WORK TASK.
Return the lines exactly as they stand, from the first of the material through the line containing "State A: Ni1".

╭──

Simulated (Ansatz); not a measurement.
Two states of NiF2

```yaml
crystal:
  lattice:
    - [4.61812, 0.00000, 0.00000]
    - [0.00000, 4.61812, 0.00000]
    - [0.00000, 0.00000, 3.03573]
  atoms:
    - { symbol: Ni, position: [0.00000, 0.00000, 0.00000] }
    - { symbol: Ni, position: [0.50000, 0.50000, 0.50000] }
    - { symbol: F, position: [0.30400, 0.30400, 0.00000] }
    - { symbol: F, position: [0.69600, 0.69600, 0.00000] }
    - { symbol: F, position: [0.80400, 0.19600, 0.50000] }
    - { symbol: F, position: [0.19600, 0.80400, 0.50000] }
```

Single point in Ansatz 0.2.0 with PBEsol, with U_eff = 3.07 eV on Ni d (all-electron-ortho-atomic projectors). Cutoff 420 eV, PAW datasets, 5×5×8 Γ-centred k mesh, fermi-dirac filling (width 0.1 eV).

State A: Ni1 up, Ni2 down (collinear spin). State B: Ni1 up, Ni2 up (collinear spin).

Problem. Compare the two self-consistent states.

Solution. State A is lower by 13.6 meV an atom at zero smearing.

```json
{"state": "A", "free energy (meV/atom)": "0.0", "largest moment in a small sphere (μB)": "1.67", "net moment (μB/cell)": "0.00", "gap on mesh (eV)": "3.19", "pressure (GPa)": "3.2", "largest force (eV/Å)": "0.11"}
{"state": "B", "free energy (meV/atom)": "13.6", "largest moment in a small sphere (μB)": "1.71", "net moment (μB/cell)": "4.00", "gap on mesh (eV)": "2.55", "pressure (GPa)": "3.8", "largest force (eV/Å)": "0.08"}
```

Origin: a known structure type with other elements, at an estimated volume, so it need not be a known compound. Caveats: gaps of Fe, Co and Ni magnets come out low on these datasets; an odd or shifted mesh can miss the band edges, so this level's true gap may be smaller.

╰──

RESULT.
Simulated (Ansatz); not a measurement.
Two states of NiF2

```yaml
crystal:
  lattice:
    - [4.61812, 0.00000, 0.00000]
    - [0.00000, 4.61812, 0.00000]
    - [0.00000, 0.00000, 3.03573]
  atoms:
    - { symbol: Ni, position: [0.00000, 0.00000, 0.00000] }
    - { symbol: Ni, position: [0.50000, 0.50000, 0.50000] }
    - { symbol: F, position: [0.30400, 0.30400, 0.00000] }
    - { symbol: F, position: [0.69600, 0.69600, 0.00000] }
    - { symbol: F, position: [0.80400, 0.19600, 0.50000] }
    - { symbol: F, position: [0.19600, 0.80400, 0.50000] }
```

Single point in Ansatz 0.2.0 with PBEsol, with U_eff = 3.07 eV on Ni d (all-electron-ortho-atomic projectors). Cutoff 420 eV, PAW datasets, 5×5×8 Γ-centred k mesh, fermi-dirac filling (width 0.1 eV).

State A: Ni1 up, Ni2 down (collinear spin). State B: Ni1 up, Ni2 up (collinear spin).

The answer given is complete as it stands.